# [Work order]
In the listing that follows, the range to quote begins at the line that has "Aim: for ZnS, find" and ends after the line that has "### Step 4. Bands, states and charges"; quote it verbatim and add nothing.

#### Material shown
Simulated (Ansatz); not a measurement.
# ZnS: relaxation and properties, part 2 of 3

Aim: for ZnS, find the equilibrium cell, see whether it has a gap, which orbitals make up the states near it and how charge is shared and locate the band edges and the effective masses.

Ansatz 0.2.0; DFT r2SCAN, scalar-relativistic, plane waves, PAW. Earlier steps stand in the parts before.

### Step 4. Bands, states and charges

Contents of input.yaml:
########

# [Written response]
Aim: for ZnS, find the equilibrium cell, see whether it has a gap, which orbitals make up the states near it and how charge is shared and locate the band edges and the effective masses.

Ansatz 0.2.0; DFT r2SCAN, scalar-relativistic, plane waves, PAW. Earlier steps stand in the parts before.

### Step 4. Bands, states and charges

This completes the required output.